WORK REQUEST >>
Each entry needs to be copied exactly, with nothing left out.

LISTED ENTRIES >>
================================

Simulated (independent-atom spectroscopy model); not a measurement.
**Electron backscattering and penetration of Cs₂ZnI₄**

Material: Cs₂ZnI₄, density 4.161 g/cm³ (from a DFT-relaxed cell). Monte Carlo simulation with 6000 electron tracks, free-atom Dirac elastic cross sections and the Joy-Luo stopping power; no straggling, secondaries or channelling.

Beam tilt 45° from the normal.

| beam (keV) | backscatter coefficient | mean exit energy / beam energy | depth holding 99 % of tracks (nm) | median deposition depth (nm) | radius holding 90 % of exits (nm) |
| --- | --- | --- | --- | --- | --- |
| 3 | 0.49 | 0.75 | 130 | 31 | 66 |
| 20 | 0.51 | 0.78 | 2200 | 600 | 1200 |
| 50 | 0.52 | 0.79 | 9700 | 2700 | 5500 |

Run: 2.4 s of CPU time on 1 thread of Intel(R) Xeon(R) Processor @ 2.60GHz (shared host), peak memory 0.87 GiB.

================================

EXERCISE OUTPUT >>
Simulated (independent-atom spectroscopy model); not a measurement.
**Electron backscattering and penetration of Cs₂ZnI₄**

Material: Cs₂ZnI₄, density 4.161 g/cm³ (from a DFT-relaxed cell). Monte Carlo simulation with 6000 electron tracks, free-atom Dirac elastic cross sections and the Joy-Luo stopping power; no straggling, secondaries or channelling.

Beam tilt 45° from the normal.

| beam (keV) | backscatter coefficient | mean exit energy / beam energy | depth holding 99 % of tracks (nm) | median deposition depth (nm) | radius holding 90 % of exits (nm) |
| --- | --- | --- | --- | --- | --- |
| 3 | 0.49 | 0.75 | 130 | 31 | 66 |
| 20 | 0.51 | 0.78 | 2200 | 600 | 1200 |
| 50 | 0.52 | 0.79 | 9700 | 2700 | 5500 |

Run: 2.4 s of CPU time on 1 thread of Intel(R) Xeon(R) Processor @ 2.60GHz (shared host), peak memory 0.87 GiB.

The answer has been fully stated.